» WORK ITEM
Repeat the data precisely as given.

» GIVEN RECORDS
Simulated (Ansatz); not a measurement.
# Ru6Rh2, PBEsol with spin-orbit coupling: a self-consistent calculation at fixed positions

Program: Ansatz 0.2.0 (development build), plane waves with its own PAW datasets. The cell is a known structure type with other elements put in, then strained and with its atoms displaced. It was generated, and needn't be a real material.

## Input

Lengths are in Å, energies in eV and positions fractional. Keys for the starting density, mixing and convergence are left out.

» EXPECTED ANSWER
Simulated (Ansatz); not a measurement.
# Ru6Rh2, PBEsol with spin-orbit coupling: a self-consistent calculation at fixed positions

Program: Ansatz 0.2.0 (development build), plane waves with its own PAW datasets. The cell is a known structure type with other elements put in, then strained and with its atoms displaced. It was generated, and needn't be a real material.

## Input

Lengths are in Å, energies in eV and positions fractional. Keys for the starting density, mixing and convergence are left out.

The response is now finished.